• [Source information]:
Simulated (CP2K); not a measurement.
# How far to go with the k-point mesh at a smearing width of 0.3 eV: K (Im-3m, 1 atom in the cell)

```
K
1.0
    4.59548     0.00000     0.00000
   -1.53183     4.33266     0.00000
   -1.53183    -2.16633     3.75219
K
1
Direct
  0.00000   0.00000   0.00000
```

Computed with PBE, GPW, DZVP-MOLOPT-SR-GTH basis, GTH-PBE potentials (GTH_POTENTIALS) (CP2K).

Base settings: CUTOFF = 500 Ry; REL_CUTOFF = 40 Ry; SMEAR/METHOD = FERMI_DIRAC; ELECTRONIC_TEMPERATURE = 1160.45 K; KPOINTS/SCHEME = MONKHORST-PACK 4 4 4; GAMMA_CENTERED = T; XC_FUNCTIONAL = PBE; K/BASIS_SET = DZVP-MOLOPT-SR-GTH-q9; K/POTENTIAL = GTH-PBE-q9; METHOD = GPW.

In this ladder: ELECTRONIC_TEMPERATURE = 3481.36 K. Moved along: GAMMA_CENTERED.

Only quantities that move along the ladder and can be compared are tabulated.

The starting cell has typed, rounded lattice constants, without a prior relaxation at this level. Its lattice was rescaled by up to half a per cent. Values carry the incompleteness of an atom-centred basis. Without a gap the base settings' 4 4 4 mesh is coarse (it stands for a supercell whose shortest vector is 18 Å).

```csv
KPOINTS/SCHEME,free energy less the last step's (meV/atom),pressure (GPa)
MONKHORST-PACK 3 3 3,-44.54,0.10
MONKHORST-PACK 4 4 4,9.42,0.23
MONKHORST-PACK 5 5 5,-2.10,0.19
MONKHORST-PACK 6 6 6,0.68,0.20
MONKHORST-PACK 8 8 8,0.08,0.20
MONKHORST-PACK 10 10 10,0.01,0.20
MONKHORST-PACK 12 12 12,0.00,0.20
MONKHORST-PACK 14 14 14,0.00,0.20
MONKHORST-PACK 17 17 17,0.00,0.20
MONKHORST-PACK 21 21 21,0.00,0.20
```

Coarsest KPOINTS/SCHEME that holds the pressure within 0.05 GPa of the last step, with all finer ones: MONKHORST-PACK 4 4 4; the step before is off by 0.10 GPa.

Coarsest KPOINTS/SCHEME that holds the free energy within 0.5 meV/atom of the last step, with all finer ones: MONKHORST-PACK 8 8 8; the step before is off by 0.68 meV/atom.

• [Work order]:
A verbatim transcription is required: the first line of the listing, the line containing "Computed with PBE, GPW, DZVP-MOLOPT-SR-GTH", and every line between them.

• [Written solution]:
Simulated (CP2K); not a measurement.
# How far to go with the k-point mesh at a smearing width of 0.3 eV: K (Im-3m, 1 atom in the cell)

```
K
1.0
    4.59548     0.00000     0.00000
   -1.53183     4.33266     0.00000
   -1.53183    -2.16633     3.75219
K
1
Direct
  0.00000   0.00000   0.00000
```

Computed with PBE, GPW, DZVP-MOLOPT-SR-GTH basis, GTH-PBE potentials (GTH_POTENTIALS) (CP2K).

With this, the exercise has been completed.